— Work item —
The response should be the complete listing below, unchanged.

*** Material shown ***

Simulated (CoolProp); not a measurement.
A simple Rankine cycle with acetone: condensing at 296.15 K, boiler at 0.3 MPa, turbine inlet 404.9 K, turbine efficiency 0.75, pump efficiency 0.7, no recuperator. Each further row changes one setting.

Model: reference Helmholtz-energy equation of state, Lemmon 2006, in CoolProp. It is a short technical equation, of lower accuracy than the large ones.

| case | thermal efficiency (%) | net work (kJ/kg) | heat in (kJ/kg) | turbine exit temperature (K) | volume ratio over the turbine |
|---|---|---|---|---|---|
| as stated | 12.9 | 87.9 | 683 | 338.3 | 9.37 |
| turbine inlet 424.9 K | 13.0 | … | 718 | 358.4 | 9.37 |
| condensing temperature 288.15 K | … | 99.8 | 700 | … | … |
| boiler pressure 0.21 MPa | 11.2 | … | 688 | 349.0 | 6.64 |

*** End of Material shown ***

— Response —
Simulated (CoolProp); not a measurement.
A simple Rankine cycle with acetone: condensing at 296.15 K, boiler at 0.3 MPa, turbine inlet 404.9 K, turbine efficiency 0.75, pump efficiency 0.7, no recuperator. Each further row changes one setting.

Model: reference Helmholtz-energy equation of state, Lemmon 2006, in CoolProp. It is a short technical equation, of lower accuracy than the large ones.

| case | thermal efficiency (%) | net work (kJ/kg) | heat in (kJ/kg) | turbine exit temperature (K) | volume ratio over the turbine |
|---|---|---|---|---|---|
| as stated | 12.9 | 87.9 | 683 | 338.3 | 9.37 |
| turbine inlet 424.9 K | 13.0 | … | 718 | 358.4 | 9.37 |
| condensing temperature 288.15 K | … | 99.8 | 700 | … | … |
| boiler pressure 0.21 MPa | 11.2 | … | 688 | 349.0 | 6.64 |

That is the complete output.